Copy the listing below line for line, from its opening line to the one with "The settings as", both included; stop there.

====== Listed entries
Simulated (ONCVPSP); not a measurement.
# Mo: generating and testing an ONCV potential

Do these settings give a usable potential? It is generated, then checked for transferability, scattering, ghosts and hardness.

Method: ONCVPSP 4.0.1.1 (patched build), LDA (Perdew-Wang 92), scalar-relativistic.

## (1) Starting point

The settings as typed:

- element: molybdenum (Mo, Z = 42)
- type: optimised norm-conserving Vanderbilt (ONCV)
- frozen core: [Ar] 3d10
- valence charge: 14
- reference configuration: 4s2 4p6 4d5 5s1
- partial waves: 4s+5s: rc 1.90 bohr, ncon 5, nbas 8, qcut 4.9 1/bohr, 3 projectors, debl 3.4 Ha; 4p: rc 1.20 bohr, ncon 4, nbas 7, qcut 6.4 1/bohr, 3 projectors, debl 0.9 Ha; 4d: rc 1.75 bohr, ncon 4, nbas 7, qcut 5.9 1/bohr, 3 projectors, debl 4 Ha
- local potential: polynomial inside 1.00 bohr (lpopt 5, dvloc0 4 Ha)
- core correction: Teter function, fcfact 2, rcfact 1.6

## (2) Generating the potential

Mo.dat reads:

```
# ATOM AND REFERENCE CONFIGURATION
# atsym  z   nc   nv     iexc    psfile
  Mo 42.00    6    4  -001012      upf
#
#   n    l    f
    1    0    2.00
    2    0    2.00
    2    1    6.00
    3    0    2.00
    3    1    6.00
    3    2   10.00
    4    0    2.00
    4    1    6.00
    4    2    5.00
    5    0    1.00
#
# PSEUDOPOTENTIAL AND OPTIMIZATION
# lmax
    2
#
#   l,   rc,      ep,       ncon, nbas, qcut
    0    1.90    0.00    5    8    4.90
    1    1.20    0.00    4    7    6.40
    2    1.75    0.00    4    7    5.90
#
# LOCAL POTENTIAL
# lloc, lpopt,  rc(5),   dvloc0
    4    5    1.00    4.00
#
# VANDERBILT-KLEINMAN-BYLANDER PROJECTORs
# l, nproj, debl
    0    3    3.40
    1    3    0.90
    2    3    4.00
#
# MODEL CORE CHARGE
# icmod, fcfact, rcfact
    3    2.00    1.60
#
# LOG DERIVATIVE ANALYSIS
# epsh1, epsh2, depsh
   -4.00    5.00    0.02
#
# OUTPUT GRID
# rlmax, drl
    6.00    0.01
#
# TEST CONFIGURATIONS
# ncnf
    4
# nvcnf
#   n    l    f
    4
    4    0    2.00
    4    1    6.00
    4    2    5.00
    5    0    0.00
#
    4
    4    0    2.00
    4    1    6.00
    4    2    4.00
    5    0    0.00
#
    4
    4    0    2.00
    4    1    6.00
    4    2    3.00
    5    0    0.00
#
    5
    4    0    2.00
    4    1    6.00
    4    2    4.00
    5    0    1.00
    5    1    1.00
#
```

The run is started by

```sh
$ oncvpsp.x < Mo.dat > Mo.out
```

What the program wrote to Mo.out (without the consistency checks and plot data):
============

(Reply):
Simulated (ONCVPSP); not a measurement.
# Mo: generating and testing an ONCV potential

Do these settings give a usable potential? It is generated, then checked for transferability, scattering, ghosts and hardness.

Method: ONCVPSP 4.0.1.1 (patched build), LDA (Perdew-Wang 92), scalar-relativistic.

## (1) Starting point

The settings as typed:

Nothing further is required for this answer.